* [Work item]
Starting at the line containing "mesh | 3 × 3 × 4 |" and ending at the line containing "Question: How do", print every line of the material below exactly, both ends included, and stop there.

####

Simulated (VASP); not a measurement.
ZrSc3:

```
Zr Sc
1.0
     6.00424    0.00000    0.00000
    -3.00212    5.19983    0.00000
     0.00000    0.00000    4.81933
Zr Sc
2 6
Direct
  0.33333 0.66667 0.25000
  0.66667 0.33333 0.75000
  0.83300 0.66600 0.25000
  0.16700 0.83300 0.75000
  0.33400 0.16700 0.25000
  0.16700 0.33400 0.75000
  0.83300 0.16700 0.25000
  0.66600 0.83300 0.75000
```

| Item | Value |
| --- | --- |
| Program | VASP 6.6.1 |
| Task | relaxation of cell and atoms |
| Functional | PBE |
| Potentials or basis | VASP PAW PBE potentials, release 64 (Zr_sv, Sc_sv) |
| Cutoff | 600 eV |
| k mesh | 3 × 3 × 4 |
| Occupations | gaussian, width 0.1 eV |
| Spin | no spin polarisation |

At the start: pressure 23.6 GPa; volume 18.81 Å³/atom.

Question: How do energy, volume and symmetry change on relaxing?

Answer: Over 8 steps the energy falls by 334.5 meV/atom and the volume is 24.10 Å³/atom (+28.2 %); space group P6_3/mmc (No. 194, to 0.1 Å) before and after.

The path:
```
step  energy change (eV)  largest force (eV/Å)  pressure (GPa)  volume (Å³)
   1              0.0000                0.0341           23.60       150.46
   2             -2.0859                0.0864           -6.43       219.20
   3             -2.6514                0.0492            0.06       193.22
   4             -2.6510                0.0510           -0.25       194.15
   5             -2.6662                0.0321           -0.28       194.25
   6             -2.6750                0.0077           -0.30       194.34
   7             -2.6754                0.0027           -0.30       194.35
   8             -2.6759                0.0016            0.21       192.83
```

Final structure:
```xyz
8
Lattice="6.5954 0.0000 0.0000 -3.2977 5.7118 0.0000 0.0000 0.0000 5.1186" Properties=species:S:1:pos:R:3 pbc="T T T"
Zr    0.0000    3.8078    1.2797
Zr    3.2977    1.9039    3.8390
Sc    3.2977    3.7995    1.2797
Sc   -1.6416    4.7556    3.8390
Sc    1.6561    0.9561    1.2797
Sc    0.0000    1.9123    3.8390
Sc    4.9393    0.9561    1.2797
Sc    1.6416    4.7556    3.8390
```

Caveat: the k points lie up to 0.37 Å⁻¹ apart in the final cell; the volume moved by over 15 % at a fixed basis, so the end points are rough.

####

* [Task solution]
| k mesh | 3 × 3 × 4 |
| Occupations | gaussian, width 0.1 eV |
| Spin | no spin polarisation |

At the start: pressure 23.6 GPa; volume 18.81 Å³/atom.

Question: How do energy, volume and symmetry change on relaxing?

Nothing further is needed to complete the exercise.